--- Dataset entries ---
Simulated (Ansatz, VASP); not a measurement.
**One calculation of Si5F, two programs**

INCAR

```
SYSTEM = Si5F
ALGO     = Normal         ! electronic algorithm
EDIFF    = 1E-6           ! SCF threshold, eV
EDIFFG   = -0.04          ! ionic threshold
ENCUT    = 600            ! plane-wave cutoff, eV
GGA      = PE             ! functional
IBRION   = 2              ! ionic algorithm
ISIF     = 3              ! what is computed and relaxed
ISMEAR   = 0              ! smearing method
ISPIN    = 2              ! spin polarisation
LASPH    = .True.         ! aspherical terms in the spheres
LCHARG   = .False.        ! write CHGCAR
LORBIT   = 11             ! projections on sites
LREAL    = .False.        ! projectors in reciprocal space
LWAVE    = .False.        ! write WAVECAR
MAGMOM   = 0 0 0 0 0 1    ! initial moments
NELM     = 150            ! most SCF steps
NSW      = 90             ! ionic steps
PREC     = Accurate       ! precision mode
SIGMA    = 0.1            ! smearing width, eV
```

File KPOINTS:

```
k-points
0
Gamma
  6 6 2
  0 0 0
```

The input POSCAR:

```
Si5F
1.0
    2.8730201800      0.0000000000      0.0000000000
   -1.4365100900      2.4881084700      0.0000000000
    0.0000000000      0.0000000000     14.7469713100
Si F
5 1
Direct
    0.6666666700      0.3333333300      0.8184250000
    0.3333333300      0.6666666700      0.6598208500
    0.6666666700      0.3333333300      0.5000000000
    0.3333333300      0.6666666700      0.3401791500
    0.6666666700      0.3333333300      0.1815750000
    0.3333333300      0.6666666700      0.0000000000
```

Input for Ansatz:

--- Work item ---
Print out the whole of the material exactly, line for line.

--- Written solution ---
Simulated (Ansatz, VASP); not a measurement.
**One calculation of Si5F, two programs**

INCAR

```
SYSTEM = Si5F
ALGO     = Normal         ! electronic algorithm
EDIFF    = 1E-6           ! SCF threshold, eV
EDIFFG   = -0.04          ! ionic threshold
ENCUT    = 600            ! plane-wave cutoff, eV
GGA      = PE             ! functional
IBRION   = 2              ! ionic algorithm
ISIF     = 3              ! what is computed and relaxed
ISMEAR   = 0              ! smearing method
ISPIN    = 2              ! spin polarisation
LASPH    = .True.         ! aspherical terms in the spheres
LCHARG   = .False.        ! write CHGCAR
LORBIT   = 11             ! projections on sites
LREAL    = .False.        ! projectors in reciprocal space
LWAVE    = .False.        ! write WAVECAR
MAGMOM   = 0 0 0 0 0 1    ! initial moments
NELM     = 150            ! most SCF steps
NSW      = 90             ! ionic steps
PREC     = Accurate       ! precision mode
SIGMA    = 0.1            ! smearing width, eV
```

File KPOINTS:

```
k-points
0
Gamma
  6 6 2
  0 0 0
```

The input POSCAR:

```
Si5F
1.0
    2.8730201800      0.0000000000      0.0000000000
   -1.4365100900      2.4881084700      0.0000000000
    0.0000000000      0.0000000000     14.7469713100
Si F
5 1
Direct
    0.6666666700      0.3333333300      0.8184250000
    0.3333333300      0.6666666700      0.6598208500
    0.6666666700      0.3333333300      0.5000000000
    0.3333333300      0.6666666700      0.3401791500
    0.6666666700      0.3333333300      0.1815750000
    0.3333333300      0.6666666700      0.0000000000
```

Input for Ansatz:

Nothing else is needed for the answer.